> RAW DATA:
##########

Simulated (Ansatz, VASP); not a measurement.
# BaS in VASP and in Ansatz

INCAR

##########

> ACTION ITEM: Copy the records exactly, keeping every word in place.

> WRITTEN SOLUTION:
Simulated (Ansatz, VASP); not a measurement.
# BaS in VASP and in Ansatz

INCAR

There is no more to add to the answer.